** Exercise **
Give the records again in full, exactly as written.

** Data **
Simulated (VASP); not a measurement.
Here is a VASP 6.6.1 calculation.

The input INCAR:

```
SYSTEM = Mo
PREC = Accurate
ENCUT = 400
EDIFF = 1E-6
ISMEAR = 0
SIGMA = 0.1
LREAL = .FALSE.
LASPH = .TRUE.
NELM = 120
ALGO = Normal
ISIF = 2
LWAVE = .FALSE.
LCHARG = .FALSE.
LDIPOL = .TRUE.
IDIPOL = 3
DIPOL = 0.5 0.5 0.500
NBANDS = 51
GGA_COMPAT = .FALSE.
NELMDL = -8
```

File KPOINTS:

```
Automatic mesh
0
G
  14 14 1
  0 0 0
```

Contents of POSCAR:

** Exercise solution **
Simulated (VASP); not a measurement.
Here is a VASP 6.6.1 calculation.

The input INCAR:

```
SYSTEM = Mo
PREC = Accurate
ENCUT = 400
EDIFF = 1E-6
ISMEAR = 0
SIGMA = 0.1
LREAL = .FALSE.
LASPH = .TRUE.
NELM = 120
ALGO = Normal
ISIF = 2
LWAVE = .FALSE.
LCHARG = .FALSE.
LDIPOL = .TRUE.
IDIPOL = 3
DIPOL = 0.5 0.5 0.500
NBANDS = 51
GGA_COMPAT = .FALSE.
NELMDL = -8
```

File KPOINTS:

```
Automatic mesh
0
G
  14 14 1
  0 0 0
```

Contents of POSCAR:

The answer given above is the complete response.